**PROVIDED MATERIAL:**
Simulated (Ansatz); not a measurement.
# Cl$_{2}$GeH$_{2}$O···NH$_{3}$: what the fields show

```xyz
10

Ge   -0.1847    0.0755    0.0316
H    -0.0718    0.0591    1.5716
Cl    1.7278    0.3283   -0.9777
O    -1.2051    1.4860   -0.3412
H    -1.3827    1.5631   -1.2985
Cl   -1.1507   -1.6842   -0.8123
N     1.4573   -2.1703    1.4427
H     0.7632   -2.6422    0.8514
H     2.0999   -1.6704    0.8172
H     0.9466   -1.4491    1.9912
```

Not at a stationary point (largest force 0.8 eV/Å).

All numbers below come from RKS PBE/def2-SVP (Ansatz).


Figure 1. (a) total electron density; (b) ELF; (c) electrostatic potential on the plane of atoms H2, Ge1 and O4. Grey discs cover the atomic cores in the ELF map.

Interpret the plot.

**BRIEF:**
Retype exactly the lines above, from the one with "the fields show" through the one with "Figure 1. (a)", inclusive.

**WRITTEN RESPONSE:**
# Cl$_{2}$GeH$_{2}$O···NH$_{3}$: what the fields show

```xyz
10

Ge   -0.1847    0.0755    0.0316
H    -0.0718    0.0591    1.5716
Cl    1.7278    0.3283   -0.9777
O    -1.2051    1.4860   -0.3412
H    -1.3827    1.5631   -1.2985
Cl   -1.1507   -1.6842   -0.8123
N     1.4573   -2.1703    1.4427
H     0.7632   -2.6422    0.8514
H     2.0999   -1.6704    0.8172
H     0.9466   -1.4491    1.9912
```

Not at a stationary point (largest force 0.8 eV/Å).

All numbers below come from RKS PBE/def2-SVP (Ansatz).


Figure 1. (a) total electron density; (b) ELF; (c) electrostatic potential on the plane of atoms H2, Ge1 and O4. Grey discs cover the atomic cores in the ELF map.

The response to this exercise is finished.